Work item:
Entries follow. Give back exactly the lines starting at the one containing "The calculation is run with Ansatz 0.2.0." and ending at the one containing "Si2N2H8: 12 atoms, total", and no other lines.

Provided records:
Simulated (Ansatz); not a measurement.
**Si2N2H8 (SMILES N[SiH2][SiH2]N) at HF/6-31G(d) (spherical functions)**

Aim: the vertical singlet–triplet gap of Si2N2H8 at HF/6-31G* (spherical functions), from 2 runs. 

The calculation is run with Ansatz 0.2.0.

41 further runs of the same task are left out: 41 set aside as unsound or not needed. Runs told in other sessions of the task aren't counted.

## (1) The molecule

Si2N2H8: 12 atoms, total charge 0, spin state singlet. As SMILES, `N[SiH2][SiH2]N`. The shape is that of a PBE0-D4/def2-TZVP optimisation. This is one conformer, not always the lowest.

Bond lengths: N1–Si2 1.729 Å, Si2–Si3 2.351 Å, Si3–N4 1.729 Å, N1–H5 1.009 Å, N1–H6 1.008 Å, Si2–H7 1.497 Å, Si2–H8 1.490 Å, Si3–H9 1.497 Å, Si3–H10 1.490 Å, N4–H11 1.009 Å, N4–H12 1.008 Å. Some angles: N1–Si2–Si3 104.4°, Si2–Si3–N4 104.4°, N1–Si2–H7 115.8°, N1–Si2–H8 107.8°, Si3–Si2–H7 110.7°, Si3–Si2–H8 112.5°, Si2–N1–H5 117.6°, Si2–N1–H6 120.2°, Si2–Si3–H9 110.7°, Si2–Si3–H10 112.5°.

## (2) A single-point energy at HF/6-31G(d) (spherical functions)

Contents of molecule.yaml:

Response box:
The calculation is run with Ansatz 0.2.0.

41 further runs of the same task are left out: 41 set aside as unsound or not needed. Runs told in other sessions of the task aren't counted.

## (1) The molecule

Si2N2H8: 12 atoms, total charge 0, spin state singlet. As SMILES, `N[SiH2][SiH2]N`. The shape is that of a PBE0-D4/def2-TZVP optimisation. This is one conformer, not always the lowest.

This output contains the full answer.